**TASK ITEM**
Starting at the top of the entries below, print each line exactly until the line with "Which one is relaxed?" has been printed too.

[[ RAW DATA open ]]

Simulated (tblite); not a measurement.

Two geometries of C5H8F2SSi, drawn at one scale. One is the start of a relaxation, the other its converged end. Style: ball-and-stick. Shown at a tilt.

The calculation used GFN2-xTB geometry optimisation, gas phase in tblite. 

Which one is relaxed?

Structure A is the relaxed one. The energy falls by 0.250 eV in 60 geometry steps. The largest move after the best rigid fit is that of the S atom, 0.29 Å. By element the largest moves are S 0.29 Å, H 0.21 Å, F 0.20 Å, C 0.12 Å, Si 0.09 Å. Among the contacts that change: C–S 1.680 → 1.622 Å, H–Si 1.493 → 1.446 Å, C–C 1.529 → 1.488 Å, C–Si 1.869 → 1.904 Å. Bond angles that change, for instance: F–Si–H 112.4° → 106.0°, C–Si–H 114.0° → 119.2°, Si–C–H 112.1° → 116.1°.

[[ RAW DATA closed ]]

**EXERCISE RESULT**
Simulated (tblite); not a measurement.

Two geometries of C5H8F2SSi, drawn at one scale. One is the start of a relaxation, the other its converged end. Style: ball-and-stick. Shown at a tilt.

The calculation used GFN2-xTB geometry optimisation, gas phase in tblite. 

Which one is relaxed?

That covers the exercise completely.